DATASET RECORDS:
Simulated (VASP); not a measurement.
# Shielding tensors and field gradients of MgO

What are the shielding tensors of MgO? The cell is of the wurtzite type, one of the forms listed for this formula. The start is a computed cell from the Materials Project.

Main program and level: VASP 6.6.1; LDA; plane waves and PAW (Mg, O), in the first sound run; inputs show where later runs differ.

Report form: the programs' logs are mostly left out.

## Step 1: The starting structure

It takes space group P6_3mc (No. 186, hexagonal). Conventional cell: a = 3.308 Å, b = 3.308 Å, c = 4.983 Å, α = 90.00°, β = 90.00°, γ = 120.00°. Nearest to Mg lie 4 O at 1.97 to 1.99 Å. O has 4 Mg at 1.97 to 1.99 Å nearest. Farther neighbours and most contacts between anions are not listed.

ASSIGNMENT: Please transcribe each of the entries, exactly as written.

TASK RESULT:
Simulated (VASP); not a measurement.
# Shielding tensors and field gradients of MgO

What are the shielding tensors of MgO? The cell is of the wurtzite type, one of the forms listed for this formula. The start is a computed cell from the Materials Project.

Main program and level: VASP 6.6.1; LDA; plane waves and PAW (Mg, O), in the first sound run; inputs show where later runs differ.

Report form: the programs' logs are mostly left out.

## Step 1: The starting structure

It takes space group P6_3mc (No. 186, hexagonal). Conventional cell: a = 3.308 Å, b = 3.308 Å, c = 4.983 Å, α = 90.00°, β = 90.00°, γ = 120.00°. Nearest to Mg lie 4 O at 1.97 to 1.99 Å. O has 4 Mg at 1.97 to 1.99 Å nearest. Farther neighbours and most contacts between anions are not listed.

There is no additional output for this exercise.